> **BRIEF**:
Beginning with the first line of the entries below, quote each line until you reach and include the line with "pressure (GPa) |".

> **LISTED RECORDS**:
········
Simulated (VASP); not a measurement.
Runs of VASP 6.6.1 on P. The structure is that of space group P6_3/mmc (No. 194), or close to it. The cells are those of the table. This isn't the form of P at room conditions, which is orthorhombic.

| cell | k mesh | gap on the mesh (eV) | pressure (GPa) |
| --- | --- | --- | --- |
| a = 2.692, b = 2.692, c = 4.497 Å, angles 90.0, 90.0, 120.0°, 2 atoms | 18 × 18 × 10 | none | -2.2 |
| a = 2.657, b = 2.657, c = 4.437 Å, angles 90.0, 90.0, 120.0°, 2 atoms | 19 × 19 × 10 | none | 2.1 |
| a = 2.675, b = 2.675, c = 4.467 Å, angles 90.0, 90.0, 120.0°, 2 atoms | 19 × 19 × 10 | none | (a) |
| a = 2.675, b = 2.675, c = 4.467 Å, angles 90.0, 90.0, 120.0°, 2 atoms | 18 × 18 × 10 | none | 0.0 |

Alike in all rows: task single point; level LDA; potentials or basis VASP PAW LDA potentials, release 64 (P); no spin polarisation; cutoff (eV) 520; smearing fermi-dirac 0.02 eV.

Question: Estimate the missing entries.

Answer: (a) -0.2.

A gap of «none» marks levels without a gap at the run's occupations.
········

> **WRITTEN ANSWER**:
Simulated (VASP); not a measurement.
Runs of VASP 6.6.1 on P. The structure is that of space group P6_3/mmc (No. 194), or close to it. The cells are those of the table. This isn't the form of P at room conditions, which is orthorhombic.

| cell | k mesh | gap on the mesh (eV) | pressure (GPa) |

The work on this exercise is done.